RECORDS PROVIDED -
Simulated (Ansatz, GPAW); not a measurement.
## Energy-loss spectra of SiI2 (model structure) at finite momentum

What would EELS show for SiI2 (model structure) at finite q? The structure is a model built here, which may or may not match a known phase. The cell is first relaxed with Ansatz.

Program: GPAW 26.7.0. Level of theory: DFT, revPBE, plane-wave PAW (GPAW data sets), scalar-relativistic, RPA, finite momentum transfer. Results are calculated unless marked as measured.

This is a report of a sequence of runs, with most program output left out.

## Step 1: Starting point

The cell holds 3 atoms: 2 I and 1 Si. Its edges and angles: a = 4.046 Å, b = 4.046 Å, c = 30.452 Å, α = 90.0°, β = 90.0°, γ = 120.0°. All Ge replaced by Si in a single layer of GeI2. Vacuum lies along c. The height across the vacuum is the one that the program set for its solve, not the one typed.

ACTION ITEM - Print each line above exactly as it stands.

TASK OUTPUT -
Simulated (Ansatz, GPAW); not a measurement.
## Energy-loss spectra of SiI2 (model structure) at finite momentum

What would EELS show for SiI2 (model structure) at finite q? The structure is a model built here, which may or may not match a known phase. The cell is first relaxed with Ansatz.

Program: GPAW 26.7.0. Level of theory: DFT, revPBE, plane-wave PAW (GPAW data sets), scalar-relativistic, RPA, finite momentum transfer. Results are calculated unless marked as measured.

This is a report of a sequence of runs, with most program output left out.

## Step 1: Starting point

The cell holds 3 atoms: 2 I and 1 Si. Its edges and angles: a = 4.046 Å, b = 4.046 Å, c = 30.452 Å, α = 90.0°, β = 90.0°, γ = 120.0°. All Ge replaced by Si in a single layer of GeI2. Vacuum lies along c. The height across the vacuum is the one that the program set for its solve, not the one typed.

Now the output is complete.